Activity:
Return every line of the listing below, unchanged, from its first line to the line holding "One way to write", that line included.

Start of The data

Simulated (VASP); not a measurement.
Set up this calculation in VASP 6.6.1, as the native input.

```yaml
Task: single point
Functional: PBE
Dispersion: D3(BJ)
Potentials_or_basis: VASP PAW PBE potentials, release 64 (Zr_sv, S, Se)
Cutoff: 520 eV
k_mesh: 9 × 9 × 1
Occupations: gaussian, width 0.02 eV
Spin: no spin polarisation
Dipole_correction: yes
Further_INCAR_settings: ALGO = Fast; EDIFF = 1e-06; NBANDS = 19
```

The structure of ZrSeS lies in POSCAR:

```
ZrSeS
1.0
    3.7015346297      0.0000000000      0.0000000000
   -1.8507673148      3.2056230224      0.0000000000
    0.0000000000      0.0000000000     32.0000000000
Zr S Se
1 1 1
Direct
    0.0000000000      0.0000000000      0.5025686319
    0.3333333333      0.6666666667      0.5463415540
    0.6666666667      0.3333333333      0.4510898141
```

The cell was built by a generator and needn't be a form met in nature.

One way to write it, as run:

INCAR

End of The data

Written answer:
Simulated (VASP); not a measurement.
Set up this calculation in VASP 6.6.1, as the native input.

```yaml
Task: single point
Functional: PBE
Dispersion: D3(BJ)
Potentials_or_basis: VASP PAW PBE potentials, release 64 (Zr_sv, S, Se)
Cutoff: 520 eV
k_mesh: 9 × 9 × 1
Occupations: gaussian, width 0.02 eV
Spin: no spin polarisation
Dipole_correction: yes
Further_INCAR_settings: ALGO = Fast; EDIFF = 1e-06; NBANDS = 19
```

The structure of ZrSeS lies in POSCAR:

```
ZrSeS
1.0
    3.7015346297      0.0000000000      0.0000000000
   -1.8507673148      3.2056230224      0.0000000000
    0.0000000000      0.0000000000     32.0000000000
Zr S Se
1 1 1
Direct
    0.0000000000      0.0000000000      0.5025686319
    0.3333333333      0.6666666667      0.5463415540
    0.6666666667      0.3333333333      0.4510898141
```

The cell was built by a generator and needn't be a form met in nature.

One way to write it, as run:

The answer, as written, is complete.